• _Exercise_:
What you return must be every line from the beginning of the data through the line holding "## (1) The starting structure", unchanged.

(Beginning of Raw data)

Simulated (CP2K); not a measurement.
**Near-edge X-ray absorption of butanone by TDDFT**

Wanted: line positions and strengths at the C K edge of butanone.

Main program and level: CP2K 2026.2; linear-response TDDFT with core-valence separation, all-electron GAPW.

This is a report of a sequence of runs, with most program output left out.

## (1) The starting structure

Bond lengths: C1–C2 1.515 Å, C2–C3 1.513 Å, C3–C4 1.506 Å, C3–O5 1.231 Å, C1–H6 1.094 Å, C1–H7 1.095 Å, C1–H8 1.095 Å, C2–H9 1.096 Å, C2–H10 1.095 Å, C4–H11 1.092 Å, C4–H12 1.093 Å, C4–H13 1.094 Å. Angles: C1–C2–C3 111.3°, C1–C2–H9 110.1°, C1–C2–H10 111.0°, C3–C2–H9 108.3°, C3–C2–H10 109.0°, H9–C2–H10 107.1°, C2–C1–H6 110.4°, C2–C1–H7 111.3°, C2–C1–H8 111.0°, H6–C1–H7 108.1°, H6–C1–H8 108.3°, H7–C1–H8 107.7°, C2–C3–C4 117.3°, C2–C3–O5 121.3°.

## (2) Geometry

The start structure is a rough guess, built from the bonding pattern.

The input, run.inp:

(End of Raw data)

• _Answer area_:
Simulated (CP2K); not a measurement.
**Near-edge X-ray absorption of butanone by TDDFT**

Wanted: line positions and strengths at the C K edge of butanone.

Main program and level: CP2K 2026.2; linear-response TDDFT with core-valence separation, all-electron GAPW.

This is a report of a sequence of runs, with most program output left out.

## (1) The starting structure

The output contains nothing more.